Work order
Each line from the beginning of the data below through the line containing "What the run is for: comparing ways to start." should be repeated exactly, please.

+===+
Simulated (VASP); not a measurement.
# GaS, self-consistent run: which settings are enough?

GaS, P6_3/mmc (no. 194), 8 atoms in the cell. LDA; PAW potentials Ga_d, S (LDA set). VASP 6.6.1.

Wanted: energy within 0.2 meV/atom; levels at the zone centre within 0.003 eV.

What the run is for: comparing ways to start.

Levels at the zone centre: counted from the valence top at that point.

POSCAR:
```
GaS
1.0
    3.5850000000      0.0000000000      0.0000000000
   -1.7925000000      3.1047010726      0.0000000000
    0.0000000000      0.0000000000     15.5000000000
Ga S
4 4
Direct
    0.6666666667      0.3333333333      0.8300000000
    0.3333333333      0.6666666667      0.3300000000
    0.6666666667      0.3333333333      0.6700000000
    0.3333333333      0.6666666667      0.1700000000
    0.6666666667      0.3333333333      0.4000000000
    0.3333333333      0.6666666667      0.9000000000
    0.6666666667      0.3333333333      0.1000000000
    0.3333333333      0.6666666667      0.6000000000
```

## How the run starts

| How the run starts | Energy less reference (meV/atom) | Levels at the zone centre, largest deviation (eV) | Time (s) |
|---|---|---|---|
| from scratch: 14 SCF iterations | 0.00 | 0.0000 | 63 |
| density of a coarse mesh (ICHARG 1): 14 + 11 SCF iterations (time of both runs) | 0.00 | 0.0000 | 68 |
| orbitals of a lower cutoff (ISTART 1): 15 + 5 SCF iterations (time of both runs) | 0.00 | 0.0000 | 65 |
+===+

Reply
Simulated (VASP); not a measurement.
# GaS, self-consistent run: which settings are enough?

GaS, P6_3/mmc (no. 194), 8 atoms in the cell. LDA; PAW potentials Ga_d, S (LDA set). VASP 6.6.1.

Wanted: energy within 0.2 meV/atom; levels at the zone centre within 0.003 eV.

What the run is for: comparing ways to start.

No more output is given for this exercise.